** Opening Dataset extract block **

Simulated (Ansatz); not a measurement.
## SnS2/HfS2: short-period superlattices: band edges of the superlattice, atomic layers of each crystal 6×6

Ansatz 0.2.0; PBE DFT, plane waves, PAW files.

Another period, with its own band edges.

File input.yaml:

** Closing Dataset extract block **

(Required action) Through the line that contains "Another period, with its own band edges.", copy the material above exactly, beginning at its first line and including nothing more.

(Exercise answer)
Simulated (Ansatz); not a measurement.
## SnS2/HfS2: short-period superlattices: band edges of the superlattice, atomic layers of each crystal 6×6

Ansatz 0.2.0; PBE DFT, plane waves, PAW files.

Another period, with its own band edges.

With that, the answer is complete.